* [Raw data]
┏━━

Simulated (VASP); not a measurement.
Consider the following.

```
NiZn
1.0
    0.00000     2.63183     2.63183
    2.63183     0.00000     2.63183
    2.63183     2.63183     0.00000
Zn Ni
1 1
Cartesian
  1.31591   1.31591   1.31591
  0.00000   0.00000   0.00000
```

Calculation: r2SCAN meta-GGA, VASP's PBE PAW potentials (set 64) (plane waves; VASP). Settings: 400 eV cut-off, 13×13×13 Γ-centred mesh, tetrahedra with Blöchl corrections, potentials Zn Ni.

┗━━

* [Requirement] Line by line, return the whole listing without a single difference.

* [Problem solution]
Simulated (VASP); not a measurement.
Consider the following.

```
NiZn
1.0
    0.00000     2.63183     2.63183
    2.63183     0.00000     2.63183
    2.63183     2.63183     0.00000
Zn Ni
1 1
Cartesian
  1.31591   1.31591   1.31591
  0.00000   0.00000   0.00000
```

Calculation: r2SCAN meta-GGA, VASP's PBE PAW potentials (set 64) (plane waves; VASP). Settings: 400 eV cut-off, 13×13×13 Γ-centred mesh, tetrahedra with Blöchl corrections, potentials Zn Ni.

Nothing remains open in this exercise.